▸ **Supplied material**
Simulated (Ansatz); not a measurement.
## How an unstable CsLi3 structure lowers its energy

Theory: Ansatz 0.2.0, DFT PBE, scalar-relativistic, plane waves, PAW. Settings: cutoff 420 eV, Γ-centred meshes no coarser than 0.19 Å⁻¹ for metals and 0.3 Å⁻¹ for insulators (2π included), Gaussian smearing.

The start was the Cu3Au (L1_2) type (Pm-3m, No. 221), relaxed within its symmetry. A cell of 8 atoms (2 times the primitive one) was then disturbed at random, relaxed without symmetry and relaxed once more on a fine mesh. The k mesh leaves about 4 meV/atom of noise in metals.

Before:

▸ **Required action**
Each entry should be reproduced in the output exactly.

▸ **Response area**
Simulated (Ansatz); not a measurement.
## How an unstable CsLi3 structure lowers its energy

Theory: Ansatz 0.2.0, DFT PBE, scalar-relativistic, plane waves, PAW. Settings: cutoff 420 eV, Γ-centred meshes no coarser than 0.19 Å⁻¹ for metals and 0.3 Å⁻¹ for insulators (2π included), Gaussian smearing.

The start was the Cu3Au (L1_2) type (Pm-3m, No. 221), relaxed within its symmetry. A cell of 8 atoms (2 times the primitive one) was then disturbed at random, relaxed without symmetry and relaxed once more on a fine mesh. The k mesh leaves about 4 meV/atom of noise in metals.

Before:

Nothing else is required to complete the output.